Record extracts -
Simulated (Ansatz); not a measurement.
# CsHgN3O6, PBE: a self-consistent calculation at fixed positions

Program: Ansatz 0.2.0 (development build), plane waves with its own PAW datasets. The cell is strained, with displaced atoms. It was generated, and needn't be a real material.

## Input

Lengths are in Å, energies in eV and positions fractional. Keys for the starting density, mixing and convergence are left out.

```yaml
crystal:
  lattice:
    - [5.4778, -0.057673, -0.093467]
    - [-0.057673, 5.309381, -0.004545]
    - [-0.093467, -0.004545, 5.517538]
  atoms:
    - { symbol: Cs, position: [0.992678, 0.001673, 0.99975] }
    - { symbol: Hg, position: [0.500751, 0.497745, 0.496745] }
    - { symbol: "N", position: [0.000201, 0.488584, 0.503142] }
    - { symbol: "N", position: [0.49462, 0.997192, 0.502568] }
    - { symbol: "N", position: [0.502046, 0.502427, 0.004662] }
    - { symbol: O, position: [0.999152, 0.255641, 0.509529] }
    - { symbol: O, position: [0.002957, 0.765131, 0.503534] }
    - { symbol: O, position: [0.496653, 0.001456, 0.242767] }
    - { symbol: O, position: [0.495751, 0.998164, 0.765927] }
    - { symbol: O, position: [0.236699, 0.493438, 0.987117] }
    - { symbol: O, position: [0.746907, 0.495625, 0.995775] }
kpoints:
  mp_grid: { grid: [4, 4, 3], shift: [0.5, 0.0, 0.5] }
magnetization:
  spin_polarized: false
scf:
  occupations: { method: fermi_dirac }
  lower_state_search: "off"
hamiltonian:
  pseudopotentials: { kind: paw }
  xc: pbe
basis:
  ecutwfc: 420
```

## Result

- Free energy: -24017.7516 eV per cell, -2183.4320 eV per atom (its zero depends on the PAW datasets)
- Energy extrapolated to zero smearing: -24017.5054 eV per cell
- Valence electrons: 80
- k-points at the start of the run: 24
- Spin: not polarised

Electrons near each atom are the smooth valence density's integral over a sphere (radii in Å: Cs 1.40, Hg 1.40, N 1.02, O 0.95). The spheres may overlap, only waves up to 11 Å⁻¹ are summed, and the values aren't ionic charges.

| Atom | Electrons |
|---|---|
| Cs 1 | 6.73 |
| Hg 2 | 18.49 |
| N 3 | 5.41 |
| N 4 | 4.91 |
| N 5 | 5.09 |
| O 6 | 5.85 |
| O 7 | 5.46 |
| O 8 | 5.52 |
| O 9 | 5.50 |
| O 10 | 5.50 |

Action item - Exactly as they stand, set down the lines from the top of the data through the line with "- Free energy: -24017.7516".

Answer section -
Simulated (Ansatz); not a measurement.
# CsHgN3O6, PBE: a self-consistent calculation at fixed positions

Program: Ansatz 0.2.0 (development build), plane waves with its own PAW datasets. The cell is strained, with displaced atoms. It was generated, and needn't be a real material.

## Input

Lengths are in Å, energies in eV and positions fractional. Keys for the starting density, mixing and convergence are left out.

```yaml
crystal:
  lattice:
    - [5.4778, -0.057673, -0.093467]
    - [-0.057673, 5.309381, -0.004545]
    - [-0.093467, -0.004545, 5.517538]
  atoms:
    - { symbol: Cs, position: [0.992678, 0.001673, 0.99975] }
    - { symbol: Hg, position: [0.500751, 0.497745, 0.496745] }
    - { symbol: "N", position: [0.000201, 0.488584, 0.503142] }
    - { symbol: "N", position: [0.49462, 0.997192, 0.502568] }
    - { symbol: "N", position: [0.502046, 0.502427, 0.004662] }
    - { symbol: O, position: [0.999152, 0.255641, 0.509529] }
    - { symbol: O, position: [0.002957, 0.765131, 0.503534] }
    - { symbol: O, position: [0.496653, 0.001456, 0.242767] }
    - { symbol: O, position: [0.495751, 0.998164, 0.765927] }
    - { symbol: O, position: [0.236699, 0.493438, 0.987117] }
    - { symbol: O, position: [0.746907, 0.495625, 0.995775] }
kpoints:
  mp_grid: { grid: [4, 4, 3], shift: [0.5, 0.0, 0.5] }
magnetization:
  spin_polarized: false
scf:
  occupations: { method: fermi_dirac }
  lower_state_search: "off"
hamiltonian:
  pseudopotentials: { kind: paw }
  xc: pbe
basis:
  ecutwfc: 420
```

## Result

- Free energy: -24017.7516 eV per cell, -2183.4320 eV per atom (its zero depends on the PAW datasets)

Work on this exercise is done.